#### RECORDED DATA:
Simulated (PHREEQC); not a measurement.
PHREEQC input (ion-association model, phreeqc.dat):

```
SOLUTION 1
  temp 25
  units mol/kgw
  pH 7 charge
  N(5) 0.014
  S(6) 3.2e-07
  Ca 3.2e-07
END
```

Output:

#### REQUIRED ACTION:
Having read the entries above, repeat them exactly.

#### TASK RESULT:
Simulated (PHREEQC); not a measurement.
PHREEQC input (ion-association model, phreeqc.dat):

```
SOLUTION 1
  temp 25
  units mol/kgw
  pH 7 charge
  N(5) 0.014
  S(6) 3.2e-07
  Ca 3.2e-07
END
```

Output:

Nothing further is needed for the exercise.